ACTION ITEM -
From the first line of the records through the line containing "Level of theory: Ansatz, DFT, PBEsol, PAW, plane", retype every line exactly and nothing else.

------------------------

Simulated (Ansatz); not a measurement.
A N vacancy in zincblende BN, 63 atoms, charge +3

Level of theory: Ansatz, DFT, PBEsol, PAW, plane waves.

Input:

------------------------

YOUR SOLUTION -
Simulated (Ansatz); not a measurement.
A N vacancy in zincblende BN, 63 atoms, charge +3

Level of theory: Ansatz, DFT, PBEsol, PAW, plane waves.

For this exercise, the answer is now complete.